Segment Start: Extracted records

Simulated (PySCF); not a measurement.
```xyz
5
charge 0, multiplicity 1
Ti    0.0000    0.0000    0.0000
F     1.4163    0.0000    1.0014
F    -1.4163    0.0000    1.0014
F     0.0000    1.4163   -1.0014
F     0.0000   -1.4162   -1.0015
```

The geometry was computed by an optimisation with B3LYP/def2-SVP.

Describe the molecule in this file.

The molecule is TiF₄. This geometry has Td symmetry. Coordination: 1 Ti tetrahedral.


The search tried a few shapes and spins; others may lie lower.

Segment End: Extracted records

### Action item
Copy every line of the data above, beginning with the first and ending with the line that contains "The molecule is", and give nothing more.

### Reply
Simulated (PySCF); not a measurement.
```xyz
5
charge 0, multiplicity 1
Ti    0.0000    0.0000    0.0000
F     1.4163    0.0000    1.0014
F    -1.4163    0.0000    1.0014
F     0.0000    1.4163   -1.0014
F     0.0000   -1.4162   -1.0015
```

The geometry was computed by an optimisation with B3LYP/def2-SVP.

Describe the molecule in this file.

The molecule is TiF₄. This geometry has Td symmetry. Coordination: 1 Ti tetrahedral.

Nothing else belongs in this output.